- _Supplied information_
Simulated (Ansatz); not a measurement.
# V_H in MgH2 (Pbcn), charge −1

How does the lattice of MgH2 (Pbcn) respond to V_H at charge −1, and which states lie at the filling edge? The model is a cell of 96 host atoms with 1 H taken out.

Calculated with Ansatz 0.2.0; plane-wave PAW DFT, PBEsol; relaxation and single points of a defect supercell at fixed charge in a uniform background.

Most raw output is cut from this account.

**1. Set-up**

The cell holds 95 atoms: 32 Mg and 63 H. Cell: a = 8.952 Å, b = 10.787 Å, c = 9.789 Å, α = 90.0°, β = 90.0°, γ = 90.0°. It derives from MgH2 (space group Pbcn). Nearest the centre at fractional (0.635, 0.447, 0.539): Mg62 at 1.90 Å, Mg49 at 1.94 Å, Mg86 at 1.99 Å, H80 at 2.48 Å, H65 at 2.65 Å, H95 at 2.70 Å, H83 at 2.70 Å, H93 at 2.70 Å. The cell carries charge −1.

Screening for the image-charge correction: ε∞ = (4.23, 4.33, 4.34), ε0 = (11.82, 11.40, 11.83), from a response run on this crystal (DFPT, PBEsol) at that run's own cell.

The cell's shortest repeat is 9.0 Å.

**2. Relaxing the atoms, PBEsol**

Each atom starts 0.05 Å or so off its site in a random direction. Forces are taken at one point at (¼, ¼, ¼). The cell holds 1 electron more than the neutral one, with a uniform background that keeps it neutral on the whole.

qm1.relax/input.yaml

- _Assignment_
Please give back only the lines between the first line of the entries and the line with "How does the", both ends included, word for word.

- _Response box_
Simulated (Ansatz); not a measurement.
# V_H in MgH2 (Pbcn), charge −1

How does the lattice of MgH2 (Pbcn) respond to V_H at charge −1, and which states lie at the filling edge? The model is a cell of 96 host atoms with 1 H taken out.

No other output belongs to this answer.